- EXCERPTED DATA -
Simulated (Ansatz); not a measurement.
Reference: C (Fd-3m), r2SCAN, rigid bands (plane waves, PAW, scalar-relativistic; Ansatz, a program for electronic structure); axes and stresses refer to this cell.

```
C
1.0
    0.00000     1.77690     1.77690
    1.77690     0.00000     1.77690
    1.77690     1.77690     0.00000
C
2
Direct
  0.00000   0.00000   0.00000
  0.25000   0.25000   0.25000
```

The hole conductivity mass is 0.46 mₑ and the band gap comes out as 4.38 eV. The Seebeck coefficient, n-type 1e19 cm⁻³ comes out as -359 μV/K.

- WORK ORDER -
The records above must be retyped in full, exactly.

- ANSWER SECTION -
Simulated (Ansatz); not a measurement.
Reference: C (Fd-3m), r2SCAN, rigid bands (plane waves, PAW, scalar-relativistic; Ansatz, a program for electronic structure); axes and stresses refer to this cell.

```
C
1.0
    0.00000     1.77690     1.77690
    1.77690     0.00000     1.77690
    1.77690     1.77690     0.00000
C
2
Direct
  0.00000   0.00000   0.00000
  0.25000   0.25000   0.25000
```

The hole conductivity mass is 0.46 mₑ and the band gap comes out as 4.38 eV. The Seebeck coefficient, n-type 1e19 cm⁻³ comes out as -359 μV/K.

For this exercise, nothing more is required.